——
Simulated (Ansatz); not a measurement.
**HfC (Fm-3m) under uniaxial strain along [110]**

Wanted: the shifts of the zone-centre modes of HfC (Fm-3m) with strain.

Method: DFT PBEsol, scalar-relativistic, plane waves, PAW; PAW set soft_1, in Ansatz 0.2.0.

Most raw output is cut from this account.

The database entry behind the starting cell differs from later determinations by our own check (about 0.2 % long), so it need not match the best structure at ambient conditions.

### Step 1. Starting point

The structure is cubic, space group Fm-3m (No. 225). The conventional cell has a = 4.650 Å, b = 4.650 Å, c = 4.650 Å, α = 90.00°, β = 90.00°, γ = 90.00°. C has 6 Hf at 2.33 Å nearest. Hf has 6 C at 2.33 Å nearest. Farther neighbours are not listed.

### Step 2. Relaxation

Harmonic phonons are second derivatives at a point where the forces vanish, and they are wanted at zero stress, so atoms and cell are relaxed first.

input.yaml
——

Assignment: All of the data above needs to be given again exactly.

Response box:
Simulated (Ansatz); not a measurement.
**HfC (Fm-3m) under uniaxial strain along [110]**

Wanted: the shifts of the zone-centre modes of HfC (Fm-3m) with strain.

Method: DFT PBEsol, scalar-relativistic, plane waves, PAW; PAW set soft_1, in Ansatz 0.2.0.

Most raw output is cut from this account.

The database entry behind the starting cell differs from later determinations by our own check (about 0.2 % long), so it need not match the best structure at ambient conditions.

### Step 1. Starting point

The structure is cubic, space group Fm-3m (No. 225). The conventional cell has a = 4.650 Å, b = 4.650 Å, c = 4.650 Å, α = 90.00°, β = 90.00°, γ = 90.00°. C has 6 Hf at 2.33 Å nearest. Hf has 6 C at 2.33 Å nearest. Farther neighbours are not listed.

### Step 2. Relaxation

Harmonic phonons are second derivatives at a point where the forces vanish, and they are wanted at zero stress, so atoms and cell are relaxed first.

input.yaml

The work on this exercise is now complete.